* **Required action**
Reproduce all records verbatim.

* **Extracted data**
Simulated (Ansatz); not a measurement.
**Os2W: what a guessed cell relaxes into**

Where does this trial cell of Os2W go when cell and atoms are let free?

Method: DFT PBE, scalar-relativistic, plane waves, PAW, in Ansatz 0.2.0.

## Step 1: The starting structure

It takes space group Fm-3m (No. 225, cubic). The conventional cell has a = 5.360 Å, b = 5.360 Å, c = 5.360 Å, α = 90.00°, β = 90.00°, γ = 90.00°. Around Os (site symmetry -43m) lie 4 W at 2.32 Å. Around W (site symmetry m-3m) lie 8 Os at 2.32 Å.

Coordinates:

* **Task answer**
Simulated (Ansatz); not a measurement.
**Os2W: what a guessed cell relaxes into**

Where does this trial cell of Os2W go when cell and atoms are let free?

Method: DFT PBE, scalar-relativistic, plane waves, PAW, in Ansatz 0.2.0.

## Step 1: The starting structure

It takes space group Fm-3m (No. 225, cubic). The conventional cell has a = 5.360 Å, b = 5.360 Å, c = 5.360 Å, α = 90.00°, β = 90.00°, γ = 90.00°. Around Os (site symmetry -43m) lie 4 W at 2.32 Å. Around W (site symmetry m-3m) lie 8 Os at 2.32 Å.

Coordinates:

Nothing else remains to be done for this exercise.